Segment Start: Data under study

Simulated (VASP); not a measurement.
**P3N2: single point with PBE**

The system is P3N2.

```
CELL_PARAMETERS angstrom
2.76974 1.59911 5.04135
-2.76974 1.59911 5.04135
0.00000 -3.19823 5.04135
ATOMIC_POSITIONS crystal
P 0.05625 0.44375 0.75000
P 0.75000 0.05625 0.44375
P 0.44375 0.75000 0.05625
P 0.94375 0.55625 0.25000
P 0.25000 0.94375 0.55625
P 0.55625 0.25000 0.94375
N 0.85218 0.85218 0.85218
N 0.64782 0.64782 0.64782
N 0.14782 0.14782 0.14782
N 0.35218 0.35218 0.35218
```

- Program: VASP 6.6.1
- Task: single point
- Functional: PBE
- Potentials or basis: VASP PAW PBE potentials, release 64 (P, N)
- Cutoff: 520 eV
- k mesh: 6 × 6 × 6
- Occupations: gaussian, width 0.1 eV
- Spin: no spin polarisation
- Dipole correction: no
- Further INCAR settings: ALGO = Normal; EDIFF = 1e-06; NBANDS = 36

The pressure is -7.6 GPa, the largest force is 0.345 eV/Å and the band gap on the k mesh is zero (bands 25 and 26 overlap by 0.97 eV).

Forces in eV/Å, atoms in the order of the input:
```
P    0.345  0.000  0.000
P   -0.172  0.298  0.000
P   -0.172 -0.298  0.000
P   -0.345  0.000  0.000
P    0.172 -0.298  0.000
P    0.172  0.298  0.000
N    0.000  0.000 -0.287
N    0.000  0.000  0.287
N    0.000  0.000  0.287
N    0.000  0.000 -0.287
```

Segment End: Data under study

## Requirement
The answer should be the first line of the material and every line after it through the line containing "The pressure is", exactly as written, and nothing else.

## Answer area
Simulated (VASP); not a measurement.
**P3N2: single point with PBE**

The system is P3N2.

```
CELL_PARAMETERS angstrom
2.76974 1.59911 5.04135
-2.76974 1.59911 5.04135
0.00000 -3.19823 5.04135
ATOMIC_POSITIONS crystal
P 0.05625 0.44375 0.75000
P 0.75000 0.05625 0.44375
P 0.44375 0.75000 0.05625
P 0.94375 0.55625 0.25000
P 0.25000 0.94375 0.55625
P 0.55625 0.25000 0.94375
N 0.85218 0.85218 0.85218
N 0.64782 0.64782 0.64782
N 0.14782 0.14782 0.14782
N 0.35218 0.35218 0.35218
```

- Program: VASP 6.6.1
- Task: single point
- Functional: PBE
- Potentials or basis: VASP PAW PBE potentials, release 64 (P, N)
- Cutoff: 520 eV
- k mesh: 6 × 6 × 6
- Occupations: gaussian, width 0.1 eV
- Spin: no spin polarisation
- Dipole correction: no
- Further INCAR settings: ALGO = Normal; EDIFF = 1e-06; NBANDS = 36

The pressure is -7.6 GPa, the largest force is 0.345 eV/Å and the band gap on the k mesh is zero (bands 25 and 26 overlap by 0.97 eV).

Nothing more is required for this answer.